Work order: All lines of the material must be output verbatim.

Data under study:
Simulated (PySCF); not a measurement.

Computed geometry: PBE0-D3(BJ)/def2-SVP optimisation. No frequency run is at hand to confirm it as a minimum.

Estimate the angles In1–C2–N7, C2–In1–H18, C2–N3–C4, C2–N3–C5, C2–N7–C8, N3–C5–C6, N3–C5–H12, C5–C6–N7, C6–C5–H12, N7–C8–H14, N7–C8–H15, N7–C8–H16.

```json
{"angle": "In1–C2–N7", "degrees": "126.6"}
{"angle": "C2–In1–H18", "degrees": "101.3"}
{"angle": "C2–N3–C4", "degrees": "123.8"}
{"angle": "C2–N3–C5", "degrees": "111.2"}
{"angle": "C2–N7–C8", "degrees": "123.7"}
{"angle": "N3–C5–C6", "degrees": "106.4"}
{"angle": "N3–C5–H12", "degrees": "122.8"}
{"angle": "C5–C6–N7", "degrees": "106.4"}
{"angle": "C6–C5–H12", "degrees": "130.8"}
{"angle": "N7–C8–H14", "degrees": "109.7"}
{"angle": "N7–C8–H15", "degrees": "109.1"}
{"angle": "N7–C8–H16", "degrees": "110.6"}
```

Problem solution:
Simulated (PySCF); not a measurement.

Computed geometry: PBE0-D3(BJ)/def2-SVP optimisation. No frequency run is at hand to confirm it as a minimum.

Estimate the angles In1–C2–N7, C2–In1–H18, C2–N3–C4, C2–N3–C5, C2–N7–C8, N3–C5–C6, N3–C5–H12, C5–C6–N7, C6–C5–H12, N7–C8–H14, N7–C8–H15, N7–C8–H16.

```json
{"angle": "In1–C2–N7", "degrees": "126.6"}
{"angle": "C2–In1–H18", "degrees": "101.3"}
{"angle": "C2–N3–C4", "degrees": "123.8"}
{"angle": "C2–N3–C5", "degrees": "111.2"}
{"angle": "C2–N7–C8", "degrees": "123.7"}
{"angle": "N3–C5–C6", "degrees": "106.4"}
{"angle": "N3–C5–H12", "degrees": "122.8"}
{"angle": "C5–C6–N7", "degrees": "106.4"}
{"angle": "C6–C5–H12", "degrees": "130.8"}
{"angle": "N7–C8–H14", "degrees": "109.7"}
{"angle": "N7–C8–H15", "degrees": "109.1"}
{"angle": "N7–C8–H16", "degrees": "110.6"}
```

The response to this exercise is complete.